DATASET EXCERPTS
────────────────────────────────────────

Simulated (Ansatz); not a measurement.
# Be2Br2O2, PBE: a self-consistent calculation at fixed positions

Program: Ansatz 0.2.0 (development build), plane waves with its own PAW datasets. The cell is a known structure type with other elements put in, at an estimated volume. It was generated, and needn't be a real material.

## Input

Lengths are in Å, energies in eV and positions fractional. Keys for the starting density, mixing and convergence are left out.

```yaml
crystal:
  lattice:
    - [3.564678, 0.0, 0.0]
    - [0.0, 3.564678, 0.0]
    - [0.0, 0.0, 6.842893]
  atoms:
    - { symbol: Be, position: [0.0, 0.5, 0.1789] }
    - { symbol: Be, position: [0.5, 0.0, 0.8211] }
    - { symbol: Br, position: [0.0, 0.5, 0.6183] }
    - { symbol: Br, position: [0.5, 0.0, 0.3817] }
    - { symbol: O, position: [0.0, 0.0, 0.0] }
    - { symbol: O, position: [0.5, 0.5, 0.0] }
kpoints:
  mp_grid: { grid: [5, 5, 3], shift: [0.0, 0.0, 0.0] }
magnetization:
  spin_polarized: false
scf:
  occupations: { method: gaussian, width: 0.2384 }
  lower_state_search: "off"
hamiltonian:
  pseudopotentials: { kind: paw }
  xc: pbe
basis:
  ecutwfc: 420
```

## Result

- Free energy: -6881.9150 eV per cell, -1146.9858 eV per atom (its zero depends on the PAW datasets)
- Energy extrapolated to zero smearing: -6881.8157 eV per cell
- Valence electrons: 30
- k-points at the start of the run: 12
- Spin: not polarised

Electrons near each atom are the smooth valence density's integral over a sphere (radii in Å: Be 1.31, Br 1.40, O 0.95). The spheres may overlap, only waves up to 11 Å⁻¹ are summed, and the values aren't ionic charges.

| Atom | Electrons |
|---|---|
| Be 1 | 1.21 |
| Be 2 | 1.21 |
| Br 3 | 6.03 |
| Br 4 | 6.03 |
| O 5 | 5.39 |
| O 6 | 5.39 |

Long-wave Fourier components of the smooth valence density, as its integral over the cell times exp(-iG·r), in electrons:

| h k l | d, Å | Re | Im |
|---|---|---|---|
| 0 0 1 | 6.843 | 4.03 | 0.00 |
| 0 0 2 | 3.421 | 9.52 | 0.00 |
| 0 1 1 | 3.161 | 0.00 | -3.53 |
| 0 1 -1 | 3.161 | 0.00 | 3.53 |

────────────────────────────────────────

TASK ITEM
All lines from the start of the entries through the line where "- Free energy: -6881.9150" sits should be duplicated exactly, with nothing else in the output.

ANSWER AREA
Simulated (Ansatz); not a measurement.
# Be2Br2O2, PBE: a self-consistent calculation at fixed positions

Program: Ansatz 0.2.0 (development build), plane waves with its own PAW datasets. The cell is a known structure type with other elements put in, at an estimated volume. It was generated, and needn't be a real material.

## Input

Lengths are in Å, energies in eV and positions fractional. Keys for the starting density, mixing and convergence are left out.

```yaml
crystal:
  lattice:
    - [3.564678, 0.0, 0.0]
    - [0.0, 3.564678, 0.0]
    - [0.0, 0.0, 6.842893]
  atoms:
    - { symbol: Be, position: [0.0, 0.5, 0.1789] }
    - { symbol: Be, position: [0.5, 0.0, 0.8211] }
    - { symbol: Br, position: [0.0, 0.5, 0.6183] }
    - { symbol: Br, position: [0.5, 0.0, 0.3817] }
    - { symbol: O, position: [0.0, 0.0, 0.0] }
    - { symbol: O, position: [0.5, 0.5, 0.0] }
kpoints:
  mp_grid: { grid: [5, 5, 3], shift: [0.0, 0.0, 0.0] }
magnetization:
  spin_polarized: false
scf:
  occupations: { method: gaussian, width: 0.2384 }
  lower_state_search: "off"
hamiltonian:
  pseudopotentials: { kind: paw }
  xc: pbe
basis:
  ecutwfc: 420
```

## Result

- Free energy: -6881.9150 eV per cell, -1146.9858 eV per atom (its zero depends on the PAW datasets)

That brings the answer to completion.